TASK ITEM
Give the entries again, precisely as they were written.

========================

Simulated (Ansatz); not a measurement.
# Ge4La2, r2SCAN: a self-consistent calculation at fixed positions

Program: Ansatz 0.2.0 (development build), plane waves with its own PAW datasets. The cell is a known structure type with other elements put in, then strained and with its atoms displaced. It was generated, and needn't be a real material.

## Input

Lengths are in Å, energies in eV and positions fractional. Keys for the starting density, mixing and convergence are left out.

========================

TASK SOLUTION
Simulated (Ansatz); not a measurement.
# Ge4La2, r2SCAN: a self-consistent calculation at fixed positions

Program: Ansatz 0.2.0 (development build), plane waves with its own PAW datasets. The cell is a known structure type with other elements put in, then strained and with its atoms displaced. It was generated, and needn't be a real material.

## Input

Lengths are in Å, energies in eV and positions fractional. Keys for the starting density, mixing and convergence are left out.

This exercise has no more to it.